--- --- ---

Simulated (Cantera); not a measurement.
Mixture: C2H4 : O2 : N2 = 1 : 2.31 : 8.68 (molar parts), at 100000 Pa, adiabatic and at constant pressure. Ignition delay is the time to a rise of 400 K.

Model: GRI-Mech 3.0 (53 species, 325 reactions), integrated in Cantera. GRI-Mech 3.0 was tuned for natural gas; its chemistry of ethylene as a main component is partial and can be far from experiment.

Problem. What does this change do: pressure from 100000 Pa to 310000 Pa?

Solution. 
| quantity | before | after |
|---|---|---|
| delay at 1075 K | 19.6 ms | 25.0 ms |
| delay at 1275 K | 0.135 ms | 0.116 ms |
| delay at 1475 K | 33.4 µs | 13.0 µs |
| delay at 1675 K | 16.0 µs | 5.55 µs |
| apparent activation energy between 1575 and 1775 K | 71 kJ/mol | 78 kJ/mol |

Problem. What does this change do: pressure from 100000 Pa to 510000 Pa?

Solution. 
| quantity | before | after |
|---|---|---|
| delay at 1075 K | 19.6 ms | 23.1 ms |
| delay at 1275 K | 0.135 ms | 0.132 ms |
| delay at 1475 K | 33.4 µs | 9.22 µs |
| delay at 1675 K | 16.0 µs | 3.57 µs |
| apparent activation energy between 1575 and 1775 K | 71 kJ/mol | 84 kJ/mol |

--- --- ---

__Requirement__
Give back exactly the material above from its opening line to the line bearing "ms | 0.132 ms |".

__Response__
Simulated (Cantera); not a measurement.
Mixture: C2H4 : O2 : N2 = 1 : 2.31 : 8.68 (molar parts), at 100000 Pa, adiabatic and at constant pressure. Ignition delay is the time to a rise of 400 K.

Model: GRI-Mech 3.0 (53 species, 325 reactions), integrated in Cantera. GRI-Mech 3.0 was tuned for natural gas; its chemistry of ethylene as a main component is partial and can be far from experiment.

Problem. What does this change do: pressure from 100000 Pa to 310000 Pa?

Solution. 
| quantity | before | after |
|---|---|---|
| delay at 1075 K | 19.6 ms | 25.0 ms |
| delay at 1275 K | 0.135 ms | 0.116 ms |
| delay at 1475 K | 33.4 µs | 13.0 µs |
| delay at 1675 K | 16.0 µs | 5.55 µs |
| apparent activation energy between 1575 and 1775 K | 71 kJ/mol | 78 kJ/mol |

Problem. What does this change do: pressure from 100000 Pa to 510000 Pa?

Solution. 
| quantity | before | after |
|---|---|---|
| delay at 1075 K | 19.6 ms | 23.1 ms |
| delay at 1275 K | 0.135 ms | 0.132 ms |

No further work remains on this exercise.